- Work task -
All of the entries are to be restated word for word.

- Raw data -
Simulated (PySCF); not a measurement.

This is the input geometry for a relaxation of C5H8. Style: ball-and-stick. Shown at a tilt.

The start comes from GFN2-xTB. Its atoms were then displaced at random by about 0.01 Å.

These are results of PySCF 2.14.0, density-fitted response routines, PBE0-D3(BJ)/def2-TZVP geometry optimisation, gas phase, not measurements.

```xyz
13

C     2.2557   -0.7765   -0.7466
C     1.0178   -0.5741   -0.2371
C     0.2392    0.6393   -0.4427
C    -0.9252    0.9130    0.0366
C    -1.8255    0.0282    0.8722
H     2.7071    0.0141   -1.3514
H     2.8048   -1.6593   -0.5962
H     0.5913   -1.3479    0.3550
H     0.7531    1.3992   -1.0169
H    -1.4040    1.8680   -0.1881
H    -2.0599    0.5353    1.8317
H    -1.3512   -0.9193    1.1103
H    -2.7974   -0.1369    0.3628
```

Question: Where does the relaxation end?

- Your solution -
Simulated (PySCF); not a measurement.

This is the input geometry for a relaxation of C5H8. Style: ball-and-stick. Shown at a tilt.

The start comes from GFN2-xTB. Its atoms were then displaced at random by about 0.01 Å.

These are results of PySCF 2.14.0, density-fitted response routines, PBE0-D3(BJ)/def2-TZVP geometry optimisation, gas phase, not measurements.

```xyz
13

C     2.2557   -0.7765   -0.7466
C     1.0178   -0.5741   -0.2371
C     0.2392    0.6393   -0.4427
C    -0.9252    0.9130    0.0366
C    -1.8255    0.0282    0.8722
H     2.7071    0.0141   -1.3514
H     2.8048   -1.6593   -0.5962
H     0.5913   -1.3479    0.3550
H     0.7531    1.3992   -1.0169
H    -1.4040    1.8680   -0.1881
H    -2.0599    0.5353    1.8317
H    -1.3512   -0.9193    1.1103
H    -2.7974   -0.1369    0.3628
```

Question: Where does the relaxation end?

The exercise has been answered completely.